○ ○ ○

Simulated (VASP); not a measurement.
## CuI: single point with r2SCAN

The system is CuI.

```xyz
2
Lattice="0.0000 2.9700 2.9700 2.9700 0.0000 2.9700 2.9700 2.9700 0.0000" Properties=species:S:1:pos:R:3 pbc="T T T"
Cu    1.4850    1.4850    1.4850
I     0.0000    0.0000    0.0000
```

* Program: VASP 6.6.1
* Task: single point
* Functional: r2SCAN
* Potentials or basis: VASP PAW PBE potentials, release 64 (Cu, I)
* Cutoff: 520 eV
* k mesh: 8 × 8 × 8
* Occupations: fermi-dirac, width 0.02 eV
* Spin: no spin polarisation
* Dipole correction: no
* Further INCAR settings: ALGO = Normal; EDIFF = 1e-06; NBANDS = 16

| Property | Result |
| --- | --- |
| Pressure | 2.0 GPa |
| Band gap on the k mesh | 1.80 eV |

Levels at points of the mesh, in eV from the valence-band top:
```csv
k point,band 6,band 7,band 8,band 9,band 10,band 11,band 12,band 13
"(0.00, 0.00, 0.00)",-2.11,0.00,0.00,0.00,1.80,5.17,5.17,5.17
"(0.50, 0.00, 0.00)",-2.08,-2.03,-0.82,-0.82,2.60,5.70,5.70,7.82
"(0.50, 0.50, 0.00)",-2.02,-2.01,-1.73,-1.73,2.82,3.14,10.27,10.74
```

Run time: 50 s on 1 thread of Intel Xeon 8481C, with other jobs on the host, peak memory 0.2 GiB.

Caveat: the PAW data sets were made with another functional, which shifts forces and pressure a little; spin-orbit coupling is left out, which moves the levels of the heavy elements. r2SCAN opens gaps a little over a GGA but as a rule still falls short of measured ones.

○ ○ ○

- [WORK ITEM] Only the lines from the start of the material through the line containing "Task: single point" should be repeated, and they should be repeated exactly.

- [EXERCISE ANSWER]
Simulated (VASP); not a measurement.
## CuI: single point with r2SCAN

The system is CuI.

```xyz
2
Lattice="0.0000 2.9700 2.9700 2.9700 0.0000 2.9700 2.9700 2.9700 0.0000" Properties=species:S:1:pos:R:3 pbc="T T T"
Cu    1.4850    1.4850    1.4850
I     0.0000    0.0000    0.0000
```

* Program: VASP 6.6.1
* Task: single point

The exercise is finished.